═══

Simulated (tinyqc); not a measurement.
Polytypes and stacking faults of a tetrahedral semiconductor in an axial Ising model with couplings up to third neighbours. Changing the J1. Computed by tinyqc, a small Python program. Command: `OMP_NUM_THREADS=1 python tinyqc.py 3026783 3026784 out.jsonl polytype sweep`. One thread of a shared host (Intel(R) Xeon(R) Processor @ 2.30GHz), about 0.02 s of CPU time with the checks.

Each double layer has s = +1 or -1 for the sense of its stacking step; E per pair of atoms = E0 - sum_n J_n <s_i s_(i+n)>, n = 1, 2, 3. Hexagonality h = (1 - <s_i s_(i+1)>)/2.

═══

Write out all the entries once more, exactly.

Simulated (tinyqc); not a measurement.
Polytypes and stacking faults of a tetrahedral semiconductor in an axial Ising model with couplings up to third neighbours. Changing the J1. Computed by tinyqc, a small Python program. Command: `OMP_NUM_THREADS=1 python tinyqc.py 3026783 3026784 out.jsonl polytype sweep`. One thread of a shared host (Intel(R) Xeon(R) Processor @ 2.30GHz), about 0.02 s of CPU time with the checks.

Each double layer has s = +1 or -1 for the sense of its stacking step; E per pair of atoms = E0 - sum_n J_n <s_i s_(i+n)>, n = 1, 2, 3. Hexagonality h = (1 - <s_i s_(i+1)>)/2.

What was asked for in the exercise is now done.